The required output is the lines below from the line containing "ZrFe₄Si₂ in the" to the line containing "6.80 by 3.61 Å.", inclusive, retyped exactly. No other lines belong in it.

RECORDS SHOWN:
+--
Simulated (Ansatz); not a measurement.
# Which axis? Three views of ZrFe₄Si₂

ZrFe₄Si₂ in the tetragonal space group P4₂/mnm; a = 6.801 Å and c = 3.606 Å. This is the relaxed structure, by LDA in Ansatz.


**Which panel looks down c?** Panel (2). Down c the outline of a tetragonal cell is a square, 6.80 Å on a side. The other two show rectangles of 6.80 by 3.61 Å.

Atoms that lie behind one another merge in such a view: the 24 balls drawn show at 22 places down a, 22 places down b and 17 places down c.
+--

YOUR SOLUTION:
ZrFe₄Si₂ in the tetragonal space group P4₂/mnm; a = 6.801 Å and c = 3.606 Å. This is the relaxed structure, by LDA in Ansatz.


**Which panel looks down c?** Panel (2). Down c the outline of a tetragonal cell is a square, 6.80 Å on a side. The other two show rectangles of 6.80 by 3.61 Å.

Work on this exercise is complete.